[Start of Attachment]

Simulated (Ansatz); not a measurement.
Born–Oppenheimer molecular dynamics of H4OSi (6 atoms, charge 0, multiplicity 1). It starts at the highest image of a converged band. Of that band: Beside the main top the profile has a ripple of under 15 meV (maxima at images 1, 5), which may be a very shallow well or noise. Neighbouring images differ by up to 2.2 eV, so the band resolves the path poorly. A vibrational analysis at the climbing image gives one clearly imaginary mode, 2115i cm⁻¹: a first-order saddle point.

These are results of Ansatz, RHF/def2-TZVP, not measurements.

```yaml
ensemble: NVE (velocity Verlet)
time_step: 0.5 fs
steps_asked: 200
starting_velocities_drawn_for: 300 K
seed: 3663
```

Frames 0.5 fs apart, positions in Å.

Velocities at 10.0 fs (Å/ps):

[End of Attachment]

--- BRIEF ---
Could all of the entries be retyped word for word?

--- ANSWER AREA ---
Simulated (Ansatz); not a measurement.
Born–Oppenheimer molecular dynamics of H4OSi (6 atoms, charge 0, multiplicity 1). It starts at the highest image of a converged band. Of that band: Beside the main top the profile has a ripple of under 15 meV (maxima at images 1, 5), which may be a very shallow well or noise. Neighbouring images differ by up to 2.2 eV, so the band resolves the path poorly. A vibrational analysis at the climbing image gives one clearly imaginary mode, 2115i cm⁻¹: a first-order saddle point.

These are results of Ansatz, RHF/def2-TZVP, not measurements.

```yaml
ensemble: NVE (velocity Verlet)
time_step: 0.5 fs
steps_asked: 200
starting_velocities_drawn_for: 300 K
seed: 3663
```

Frames 0.5 fs apart, positions in Å.

Velocities at 10.0 fs (Å/ps):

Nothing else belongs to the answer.